REQUIRED ACTION = Copy out, exactly, the first line of the entries below and every line after it through the one containing "The starting structure, seen".

PROVIDED INFORMATION =
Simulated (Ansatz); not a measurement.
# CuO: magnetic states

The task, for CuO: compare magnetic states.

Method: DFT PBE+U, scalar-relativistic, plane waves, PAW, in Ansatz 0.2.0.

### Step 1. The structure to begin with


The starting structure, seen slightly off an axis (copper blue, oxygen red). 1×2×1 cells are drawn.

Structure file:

YOUR RESPONSE =
Simulated (Ansatz); not a measurement.
# CuO: magnetic states

The task, for CuO: compare magnetic states.

Method: DFT PBE+U, scalar-relativistic, plane waves, PAW, in Ansatz 0.2.0.

### Step 1. The structure to begin with


The starting structure, seen slightly off an axis (copper blue, oxygen red). 1×2×1 cells are drawn.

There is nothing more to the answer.